INFORMATION SHOWN
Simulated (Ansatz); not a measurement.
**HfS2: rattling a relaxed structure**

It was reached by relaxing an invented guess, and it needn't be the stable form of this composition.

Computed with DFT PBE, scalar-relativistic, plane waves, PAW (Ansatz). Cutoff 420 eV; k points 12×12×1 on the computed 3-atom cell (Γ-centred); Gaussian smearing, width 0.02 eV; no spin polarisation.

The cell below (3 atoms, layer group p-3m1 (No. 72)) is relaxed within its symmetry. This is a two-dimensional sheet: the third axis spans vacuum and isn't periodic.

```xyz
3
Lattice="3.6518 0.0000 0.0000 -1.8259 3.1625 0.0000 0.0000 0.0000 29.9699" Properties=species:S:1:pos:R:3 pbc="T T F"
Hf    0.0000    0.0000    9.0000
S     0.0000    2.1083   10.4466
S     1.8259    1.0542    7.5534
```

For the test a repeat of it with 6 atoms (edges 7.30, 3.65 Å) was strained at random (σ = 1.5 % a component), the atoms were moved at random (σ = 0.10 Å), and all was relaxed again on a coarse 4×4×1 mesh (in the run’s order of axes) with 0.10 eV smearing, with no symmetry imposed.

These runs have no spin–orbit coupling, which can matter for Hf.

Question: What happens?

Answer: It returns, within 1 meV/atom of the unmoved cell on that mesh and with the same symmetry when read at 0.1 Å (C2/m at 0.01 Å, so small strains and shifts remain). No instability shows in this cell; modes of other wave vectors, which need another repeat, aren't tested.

WORK INSTRUCTION
In full and unchanged, repeat the data above.

RESULT
Simulated (Ansatz); not a measurement.
**HfS2: rattling a relaxed structure**

It was reached by relaxing an invented guess, and it needn't be the stable form of this composition.

Computed with DFT PBE, scalar-relativistic, plane waves, PAW (Ansatz). Cutoff 420 eV; k points 12×12×1 on the computed 3-atom cell (Γ-centred); Gaussian smearing, width 0.02 eV; no spin polarisation.

The cell below (3 atoms, layer group p-3m1 (No. 72)) is relaxed within its symmetry. This is a two-dimensional sheet: the third axis spans vacuum and isn't periodic.

```xyz
3
Lattice="3.6518 0.0000 0.0000 -1.8259 3.1625 0.0000 0.0000 0.0000 29.9699" Properties=species:S:1:pos:R:3 pbc="T T F"
Hf    0.0000    0.0000    9.0000
S     0.0000    2.1083   10.4466
S     1.8259    1.0542    7.5534
```

For the test a repeat of it with 6 atoms (edges 7.30, 3.65 Å) was strained at random (σ = 1.5 % a component), the atoms were moved at random (σ = 0.10 Å), and all was relaxed again on a coarse 4×4×1 mesh (in the run’s order of axes) with 0.10 eV smearing, with no symmetry imposed.

These runs have no spin–orbit coupling, which can matter for Hf.

Question: What happens?

Answer: It returns, within 1 meV/atom of the unmoved cell on that mesh and with the same symmetry when read at 0.1 Å (C2/m at 0.01 Å, so small strains and shifts remain). No instability shows in this cell; modes of other wave vectors, which need another repeat, aren't tested.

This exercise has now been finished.